__RECORDED INFORMATION__.
☆ ☆ ☆ ☆ ☆
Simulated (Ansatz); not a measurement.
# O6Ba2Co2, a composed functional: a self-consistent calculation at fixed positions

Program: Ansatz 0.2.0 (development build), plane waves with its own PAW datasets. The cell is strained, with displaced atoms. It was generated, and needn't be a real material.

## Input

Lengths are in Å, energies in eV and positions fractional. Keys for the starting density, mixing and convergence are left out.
☆ ☆ ☆ ☆ ☆

__REQUIREMENT__. Reproduce the records above exactly. Leave nothing out.

__EXERCISE OUTPUT__.
Simulated (Ansatz); not a measurement.
# O6Ba2Co2, a composed functional: a self-consistent calculation at fixed positions

Program: Ansatz 0.2.0 (development build), plane waves with its own PAW datasets. The cell is strained, with displaced atoms. It was generated, and needn't be a real material.

## Input

Lengths are in Å, energies in eV and positions fractional. Keys for the starting density, mixing and convergence are left out.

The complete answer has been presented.